----------
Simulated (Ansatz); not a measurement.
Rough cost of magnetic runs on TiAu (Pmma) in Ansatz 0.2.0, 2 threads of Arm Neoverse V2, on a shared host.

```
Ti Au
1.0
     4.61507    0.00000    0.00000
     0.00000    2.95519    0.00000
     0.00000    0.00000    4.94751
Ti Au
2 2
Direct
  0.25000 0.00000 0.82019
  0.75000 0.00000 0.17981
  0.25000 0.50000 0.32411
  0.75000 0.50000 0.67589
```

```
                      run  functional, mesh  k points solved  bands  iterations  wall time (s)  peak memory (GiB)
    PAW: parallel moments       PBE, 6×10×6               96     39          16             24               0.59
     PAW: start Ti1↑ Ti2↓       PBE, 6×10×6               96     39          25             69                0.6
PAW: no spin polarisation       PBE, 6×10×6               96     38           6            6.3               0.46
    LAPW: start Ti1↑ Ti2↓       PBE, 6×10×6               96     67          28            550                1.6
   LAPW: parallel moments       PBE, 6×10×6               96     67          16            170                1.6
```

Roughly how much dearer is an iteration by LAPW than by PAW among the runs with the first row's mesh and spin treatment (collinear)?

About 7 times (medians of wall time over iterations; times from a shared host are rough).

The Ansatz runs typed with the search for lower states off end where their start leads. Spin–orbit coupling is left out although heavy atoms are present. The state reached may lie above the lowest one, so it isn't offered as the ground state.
----------

WORK INSTRUCTION: Up to and including the line with "About 7 times", output every line of the records above exactly, starting from the first; output nothing else.

WRITTEN RESPONSE:
Simulated (Ansatz); not a measurement.
Rough cost of magnetic runs on TiAu (Pmma) in Ansatz 0.2.0, 2 threads of Arm Neoverse V2, on a shared host.

```
Ti Au
1.0
     4.61507    0.00000    0.00000
     0.00000    2.95519    0.00000
     0.00000    0.00000    4.94751
Ti Au
2 2
Direct
  0.25000 0.00000 0.82019
  0.75000 0.00000 0.17981
  0.25000 0.50000 0.32411
  0.75000 0.50000 0.67589
```

```
                      run  functional, mesh  k points solved  bands  iterations  wall time (s)  peak memory (GiB)
    PAW: parallel moments       PBE, 6×10×6               96     39          16             24               0.59
     PAW: start Ti1↑ Ti2↓       PBE, 6×10×6               96     39          25             69                0.6
PAW: no spin polarisation       PBE, 6×10×6               96     38           6            6.3               0.46
    LAPW: start Ti1↑ Ti2↓       PBE, 6×10×6               96     67          28            550                1.6
   LAPW: parallel moments       PBE, 6×10×6               96     67          16            170                1.6
```

Roughly how much dearer is an iteration by LAPW than by PAW among the runs with the first row's mesh and spin treatment (collinear)?

About 7 times (medians of wall time over iterations; times from a shared host are rough).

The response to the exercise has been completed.